Exactly as written, copy the lines of the data below from the first through the one containing "The input as".

**** MATERIAL SUPPLIED ****

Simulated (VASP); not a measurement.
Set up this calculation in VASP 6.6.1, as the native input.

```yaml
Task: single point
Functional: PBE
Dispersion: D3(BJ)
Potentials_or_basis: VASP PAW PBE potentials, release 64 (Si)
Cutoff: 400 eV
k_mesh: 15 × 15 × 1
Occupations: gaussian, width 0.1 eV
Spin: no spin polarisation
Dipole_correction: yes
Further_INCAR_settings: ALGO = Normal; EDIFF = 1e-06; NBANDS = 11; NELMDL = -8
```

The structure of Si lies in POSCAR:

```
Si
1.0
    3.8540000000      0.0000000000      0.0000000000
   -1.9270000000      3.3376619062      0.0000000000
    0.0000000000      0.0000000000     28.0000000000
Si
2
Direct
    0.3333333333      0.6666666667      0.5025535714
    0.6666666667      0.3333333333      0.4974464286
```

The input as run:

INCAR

****

_ANSWER BOX_:
Simulated (VASP); not a measurement.
Set up this calculation in VASP 6.6.1, as the native input.

```yaml
Task: single point
Functional: PBE
Dispersion: D3(BJ)
Potentials_or_basis: VASP PAW PBE potentials, release 64 (Si)
Cutoff: 400 eV
k_mesh: 15 × 15 × 1
Occupations: gaussian, width 0.1 eV
Spin: no spin polarisation
Dipole_correction: yes
Further_INCAR_settings: ALGO = Normal; EDIFF = 1e-06; NBANDS = 11; NELMDL = -8
```

The structure of Si lies in POSCAR:

```
Si
1.0
    3.8540000000      0.0000000000      0.0000000000
   -1.9270000000      3.3376619062      0.0000000000
    0.0000000000      0.0000000000     28.0000000000
Si
2
Direct
    0.3333333333      0.6666666667      0.5025535714
    0.6666666667      0.3333333333      0.4974464286
```

The input as run:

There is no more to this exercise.